..............................
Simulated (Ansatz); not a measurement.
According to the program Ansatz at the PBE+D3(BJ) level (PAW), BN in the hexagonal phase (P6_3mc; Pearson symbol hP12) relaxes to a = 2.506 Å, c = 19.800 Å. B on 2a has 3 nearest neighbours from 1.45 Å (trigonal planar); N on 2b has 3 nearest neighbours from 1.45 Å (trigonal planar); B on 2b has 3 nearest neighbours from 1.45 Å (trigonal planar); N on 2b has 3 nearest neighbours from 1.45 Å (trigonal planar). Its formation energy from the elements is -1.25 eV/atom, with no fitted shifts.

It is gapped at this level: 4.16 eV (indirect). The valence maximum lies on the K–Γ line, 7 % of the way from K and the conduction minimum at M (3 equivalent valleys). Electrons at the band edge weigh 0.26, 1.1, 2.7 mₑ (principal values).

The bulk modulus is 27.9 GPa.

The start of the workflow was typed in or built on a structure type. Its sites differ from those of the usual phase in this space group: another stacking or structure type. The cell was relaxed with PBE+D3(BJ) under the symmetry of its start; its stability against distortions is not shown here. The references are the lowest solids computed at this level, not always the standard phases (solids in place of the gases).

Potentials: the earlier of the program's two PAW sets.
..............................

**Requirement:**
Using the data above, repeat exactly the lines that begin at the line with "The bulk modulus is 27.9 GPa." and end at the line with "The start of", both ends included.

**Exercise output:**
The bulk modulus is 27.9 GPa.

The start of the workflow was typed in or built on a structure type. Its sites differ from those of the usual phase in this space group: another stacking or structure type. The cell was relaxed with PBE+D3(BJ) under the symmetry of its start; its stability against distortions is not shown here. The references are the lowest solids computed at this level, not always the standard phases (solids in place of the gases).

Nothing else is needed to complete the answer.